» **RECORDS SUPPLIED**:
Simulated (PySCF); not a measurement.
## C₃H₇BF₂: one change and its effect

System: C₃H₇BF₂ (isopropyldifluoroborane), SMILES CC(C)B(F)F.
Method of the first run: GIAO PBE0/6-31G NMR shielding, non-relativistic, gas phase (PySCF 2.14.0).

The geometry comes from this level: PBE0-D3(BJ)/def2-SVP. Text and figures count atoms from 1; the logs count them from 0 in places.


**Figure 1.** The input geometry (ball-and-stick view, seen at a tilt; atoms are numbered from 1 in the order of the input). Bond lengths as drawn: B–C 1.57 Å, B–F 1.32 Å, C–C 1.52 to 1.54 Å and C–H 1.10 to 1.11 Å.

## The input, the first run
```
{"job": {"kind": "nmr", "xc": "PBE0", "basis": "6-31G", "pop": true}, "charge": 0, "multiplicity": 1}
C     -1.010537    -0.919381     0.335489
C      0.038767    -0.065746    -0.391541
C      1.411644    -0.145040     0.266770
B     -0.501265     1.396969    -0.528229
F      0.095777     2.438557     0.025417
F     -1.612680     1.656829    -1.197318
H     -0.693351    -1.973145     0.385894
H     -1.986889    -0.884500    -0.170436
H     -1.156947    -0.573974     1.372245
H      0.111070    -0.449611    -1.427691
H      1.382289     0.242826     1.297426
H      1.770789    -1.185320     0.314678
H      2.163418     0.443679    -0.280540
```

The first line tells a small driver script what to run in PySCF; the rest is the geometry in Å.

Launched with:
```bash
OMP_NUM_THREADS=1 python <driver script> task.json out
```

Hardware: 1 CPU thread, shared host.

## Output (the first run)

» **ASSIGNMENT**:
Would you print exactly, and only, the lines of the data above from the line with "## C₃H₇BF₂: one change and its effect" through the line with "Method of the", inclusive?

» **TASK ANSWER**:
## C₃H₇BF₂: one change and its effect

System: C₃H₇BF₂ (isopropyldifluoroborane), SMILES CC(C)B(F)F.
Method of the first run: GIAO PBE0/6-31G NMR shielding, non-relativistic, gas phase (PySCF 2.14.0).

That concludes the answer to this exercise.